------
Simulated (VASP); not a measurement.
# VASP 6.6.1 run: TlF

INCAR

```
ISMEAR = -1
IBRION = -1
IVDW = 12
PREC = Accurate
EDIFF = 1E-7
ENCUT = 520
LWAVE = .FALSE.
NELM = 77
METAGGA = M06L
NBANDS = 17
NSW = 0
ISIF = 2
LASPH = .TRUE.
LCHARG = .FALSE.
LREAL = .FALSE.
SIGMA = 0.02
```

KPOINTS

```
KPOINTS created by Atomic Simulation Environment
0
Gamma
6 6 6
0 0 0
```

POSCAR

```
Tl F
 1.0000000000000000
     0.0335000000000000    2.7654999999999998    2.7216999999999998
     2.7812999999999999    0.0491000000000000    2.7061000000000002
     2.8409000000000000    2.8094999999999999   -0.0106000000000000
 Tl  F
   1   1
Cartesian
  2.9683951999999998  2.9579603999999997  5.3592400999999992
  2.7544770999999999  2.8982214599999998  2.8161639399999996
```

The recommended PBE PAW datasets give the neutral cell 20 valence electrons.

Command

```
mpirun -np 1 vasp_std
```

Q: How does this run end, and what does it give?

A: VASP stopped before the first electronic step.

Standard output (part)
------

■ **ASSIGNMENT**: The complete listing must be reproduced exactly as written.

■ **TASK RESULT**:
Simulated (VASP); not a measurement.
# VASP 6.6.1 run: TlF

INCAR

```
ISMEAR = -1
IBRION = -1
IVDW = 12
PREC = Accurate
EDIFF = 1E-7
ENCUT = 520
LWAVE = .FALSE.
NELM = 77
METAGGA = M06L
NBANDS = 17
NSW = 0
ISIF = 2
LASPH = .TRUE.
LCHARG = .FALSE.
LREAL = .FALSE.
SIGMA = 0.02
```

KPOINTS

```
KPOINTS created by Atomic Simulation Environment
0
Gamma
6 6 6
0 0 0
```

POSCAR

```
Tl F
 1.0000000000000000
     0.0335000000000000    2.7654999999999998    2.7216999999999998
     2.7812999999999999    0.0491000000000000    2.7061000000000002
     2.8409000000000000    2.8094999999999999   -0.0106000000000000
 Tl  F
   1   1
Cartesian
  2.9683951999999998  2.9579603999999997  5.3592400999999992
  2.7544770999999999  2.8982214599999998  2.8161639399999996
```

The recommended PBE PAW datasets give the neutral cell 20 valence electrons.

Command

```
mpirun -np 1 vasp_std
```

Q: How does this run end, and what does it give?

A: VASP stopped before the first electronic step.

Standard output (part)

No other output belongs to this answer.